• **Work order**
Every record must be copied exactly.

• **Dataset**
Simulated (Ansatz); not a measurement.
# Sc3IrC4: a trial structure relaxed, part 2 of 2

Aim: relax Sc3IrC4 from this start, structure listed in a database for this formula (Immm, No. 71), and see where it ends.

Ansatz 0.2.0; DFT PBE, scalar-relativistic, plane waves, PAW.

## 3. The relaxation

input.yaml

• **Result**
Simulated (Ansatz); not a measurement.
# Sc3IrC4: a trial structure relaxed, part 2 of 2

Aim: relax Sc3IrC4 from this start, structure listed in a database for this formula (Immm, No. 71), and see where it ends.

Ansatz 0.2.0; DFT PBE, scalar-relativistic, plane waves, PAW.

## 3. The relaxation

input.yaml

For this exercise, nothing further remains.